* _ASSIGNED TASK_:
Starting at the first line of the data below, repeat each line word for word up to and including the line with "(2) Hf–Ru at".

= = = = =
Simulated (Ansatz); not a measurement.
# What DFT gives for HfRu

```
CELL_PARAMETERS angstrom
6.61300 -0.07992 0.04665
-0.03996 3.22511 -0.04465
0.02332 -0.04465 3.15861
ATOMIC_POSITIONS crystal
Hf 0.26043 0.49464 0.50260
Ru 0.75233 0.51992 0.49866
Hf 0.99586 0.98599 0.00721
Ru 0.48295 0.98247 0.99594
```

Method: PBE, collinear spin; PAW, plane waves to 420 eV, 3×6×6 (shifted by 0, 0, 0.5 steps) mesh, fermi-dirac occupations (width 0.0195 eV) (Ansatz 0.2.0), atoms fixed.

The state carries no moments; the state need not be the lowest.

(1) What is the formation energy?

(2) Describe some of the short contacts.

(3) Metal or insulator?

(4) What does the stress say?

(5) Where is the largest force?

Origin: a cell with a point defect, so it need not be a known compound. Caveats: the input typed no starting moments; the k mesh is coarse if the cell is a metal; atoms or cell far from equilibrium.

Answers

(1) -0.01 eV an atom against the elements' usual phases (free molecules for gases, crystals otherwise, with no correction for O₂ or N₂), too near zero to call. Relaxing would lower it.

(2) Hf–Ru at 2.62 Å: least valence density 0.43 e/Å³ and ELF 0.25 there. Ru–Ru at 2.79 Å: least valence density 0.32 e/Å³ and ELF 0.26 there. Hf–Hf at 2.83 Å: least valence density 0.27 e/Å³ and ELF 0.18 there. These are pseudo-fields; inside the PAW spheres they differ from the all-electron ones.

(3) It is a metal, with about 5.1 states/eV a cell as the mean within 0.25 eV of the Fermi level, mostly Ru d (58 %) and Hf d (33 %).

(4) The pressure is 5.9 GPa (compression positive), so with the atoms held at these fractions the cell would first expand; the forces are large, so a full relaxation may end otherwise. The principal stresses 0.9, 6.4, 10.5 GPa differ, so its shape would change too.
= = = = =

* _RESPONSE_:
Simulated (Ansatz); not a measurement.
# What DFT gives for HfRu

```
CELL_PARAMETERS angstrom
6.61300 -0.07992 0.04665
-0.03996 3.22511 -0.04465
0.02332 -0.04465 3.15861
ATOMIC_POSITIONS crystal
Hf 0.26043 0.49464 0.50260
Ru 0.75233 0.51992 0.49866
Hf 0.99586 0.98599 0.00721
Ru 0.48295 0.98247 0.99594
```

Method: PBE, collinear spin; PAW, plane waves to 420 eV, 3×6×6 (shifted by 0, 0, 0.5 steps) mesh, fermi-dirac occupations (width 0.0195 eV) (Ansatz 0.2.0), atoms fixed.

The state carries no moments; the state need not be the lowest.

(1) What is the formation energy?

(2) Describe some of the short contacts.

(3) Metal or insulator?

(4) What does the stress say?

(5) Where is the largest force?

Origin: a cell with a point defect, so it need not be a known compound. Caveats: the input typed no starting moments; the k mesh is coarse if the cell is a metal; atoms or cell far from equilibrium.

Answers

(1) -0.01 eV an atom against the elements' usual phases (free molecules for gases, crystals otherwise, with no correction for O₂ or N₂), too near zero to call. Relaxing would lower it.

(2) Hf–Ru at 2.62 Å: least valence density 0.43 e/Å³ and ELF 0.25 there. Ru–Ru at 2.79 Å: least valence density 0.32 e/Å³ and ELF 0.26 there. Hf–Hf at 2.83 Å: least valence density 0.27 e/Å³ and ELF 0.18 there. These are pseudo-fields; inside the PAW spheres they differ from the all-electron ones.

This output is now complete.